### ASSIGNED TASK
Restate word for word every line from the top of the data below down through the line that holds "Method: DFT PBE, scalar-relativistic, in".

####################

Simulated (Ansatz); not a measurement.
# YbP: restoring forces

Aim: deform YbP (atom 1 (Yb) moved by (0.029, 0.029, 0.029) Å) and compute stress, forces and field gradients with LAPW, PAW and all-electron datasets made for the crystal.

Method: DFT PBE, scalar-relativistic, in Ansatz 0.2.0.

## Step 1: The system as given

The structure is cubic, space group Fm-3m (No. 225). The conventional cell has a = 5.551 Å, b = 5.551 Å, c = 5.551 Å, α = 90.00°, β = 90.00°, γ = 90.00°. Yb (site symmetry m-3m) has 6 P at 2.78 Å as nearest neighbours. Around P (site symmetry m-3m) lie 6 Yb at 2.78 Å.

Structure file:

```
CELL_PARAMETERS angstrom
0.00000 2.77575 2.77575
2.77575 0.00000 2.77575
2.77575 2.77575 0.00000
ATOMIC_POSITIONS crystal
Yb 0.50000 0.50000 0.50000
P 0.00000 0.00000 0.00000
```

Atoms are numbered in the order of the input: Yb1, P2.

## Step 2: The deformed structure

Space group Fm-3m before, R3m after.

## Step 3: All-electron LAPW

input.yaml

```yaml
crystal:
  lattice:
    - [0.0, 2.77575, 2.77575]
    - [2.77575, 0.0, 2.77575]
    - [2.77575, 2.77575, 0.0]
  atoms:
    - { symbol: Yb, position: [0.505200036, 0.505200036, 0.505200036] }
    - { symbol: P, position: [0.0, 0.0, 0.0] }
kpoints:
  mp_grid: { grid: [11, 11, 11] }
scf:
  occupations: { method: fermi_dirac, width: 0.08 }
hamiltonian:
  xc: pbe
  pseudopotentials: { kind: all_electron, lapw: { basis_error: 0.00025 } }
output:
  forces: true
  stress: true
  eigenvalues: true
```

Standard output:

####################

### EXERCISE ANSWER
Simulated (Ansatz); not a measurement.
# YbP: restoring forces

Aim: deform YbP (atom 1 (Yb) moved by (0.029, 0.029, 0.029) Å) and compute stress, forces and field gradients with LAPW, PAW and all-electron datasets made for the crystal.

Method: DFT PBE, scalar-relativistic, in Ansatz 0.2.0.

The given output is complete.